Source data

------------------------------------------------

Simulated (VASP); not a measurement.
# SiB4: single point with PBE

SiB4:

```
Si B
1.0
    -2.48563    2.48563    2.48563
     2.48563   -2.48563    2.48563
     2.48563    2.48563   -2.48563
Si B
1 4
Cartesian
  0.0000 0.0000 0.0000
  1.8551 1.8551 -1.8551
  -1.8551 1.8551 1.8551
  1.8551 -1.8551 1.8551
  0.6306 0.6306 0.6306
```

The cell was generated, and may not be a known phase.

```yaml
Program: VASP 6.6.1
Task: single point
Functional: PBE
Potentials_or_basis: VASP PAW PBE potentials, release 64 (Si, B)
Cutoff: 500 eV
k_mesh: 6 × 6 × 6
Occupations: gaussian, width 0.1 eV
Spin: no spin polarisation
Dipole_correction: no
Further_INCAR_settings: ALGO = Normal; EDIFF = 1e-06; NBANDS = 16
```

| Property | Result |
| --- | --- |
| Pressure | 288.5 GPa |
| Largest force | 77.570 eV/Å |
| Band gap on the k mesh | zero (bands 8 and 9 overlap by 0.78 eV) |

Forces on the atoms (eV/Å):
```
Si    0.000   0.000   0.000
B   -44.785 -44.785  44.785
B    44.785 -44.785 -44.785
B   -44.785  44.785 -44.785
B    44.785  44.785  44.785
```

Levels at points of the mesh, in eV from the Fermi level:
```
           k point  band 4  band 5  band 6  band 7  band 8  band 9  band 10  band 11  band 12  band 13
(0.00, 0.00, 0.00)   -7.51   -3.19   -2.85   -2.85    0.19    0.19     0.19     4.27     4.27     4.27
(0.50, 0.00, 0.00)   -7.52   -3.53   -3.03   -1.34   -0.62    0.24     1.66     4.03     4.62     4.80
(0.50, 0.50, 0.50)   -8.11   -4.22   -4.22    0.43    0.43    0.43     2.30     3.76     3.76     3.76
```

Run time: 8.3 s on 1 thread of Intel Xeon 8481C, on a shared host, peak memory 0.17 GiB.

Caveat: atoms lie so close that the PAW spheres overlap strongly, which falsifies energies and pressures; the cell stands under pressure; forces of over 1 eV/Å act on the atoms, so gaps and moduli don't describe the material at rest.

------------------------------------------------

Requirement
Please restate only the opening stretch of the records above: every line from the first through the one containing "Run time: 8.3", exactly as written.

Answer area
Simulated (VASP); not a measurement.
# SiB4: single point with PBE

SiB4:

```
Si B
1.0
    -2.48563    2.48563    2.48563
     2.48563   -2.48563    2.48563
     2.48563    2.48563   -2.48563
Si B
1 4
Cartesian
  0.0000 0.0000 0.0000
  1.8551 1.8551 -1.8551
  -1.8551 1.8551 1.8551
  1.8551 -1.8551 1.8551
  0.6306 0.6306 0.6306
```

The cell was generated, and may not be a known phase.

```yaml
Program: VASP 6.6.1
Task: single point
Functional: PBE
Potentials_or_basis: VASP PAW PBE potentials, release 64 (Si, B)
Cutoff: 500 eV
k_mesh: 6 × 6 × 6
Occupations: gaussian, width 0.1 eV
Spin: no spin polarisation
Dipole_correction: no
Further_INCAR_settings: ALGO = Normal; EDIFF = 1e-06; NBANDS = 16
```

| Property | Result |
| --- | --- |
| Pressure | 288.5 GPa |
| Largest force | 77.570 eV/Å |
| Band gap on the k mesh | zero (bands 8 and 9 overlap by 0.78 eV) |

Forces on the atoms (eV/Å):
```
Si    0.000   0.000   0.000
B   -44.785 -44.785  44.785
B    44.785 -44.785 -44.785
B   -44.785  44.785 -44.785
B    44.785  44.785  44.785
```

Levels at points of the mesh, in eV from the Fermi level:
```
           k point  band 4  band 5  band 6  band 7  band 8  band 9  band 10  band 11  band 12  band 13
(0.00, 0.00, 0.00)   -7.51   -3.19   -2.85   -2.85    0.19    0.19     0.19     4.27     4.27     4.27
(0.50, 0.00, 0.00)   -7.52   -3.53   -3.03   -1.34   -0.62    0.24     1.66     4.03     4.62     4.80
(0.50, 0.50, 0.50)   -8.11   -4.22   -4.22    0.43    0.43    0.43     2.30     3.76     3.76     3.76
```

Run time: 8.3 s on 1 thread of Intel Xeon 8481C, on a shared host, peak memory 0.17 GiB.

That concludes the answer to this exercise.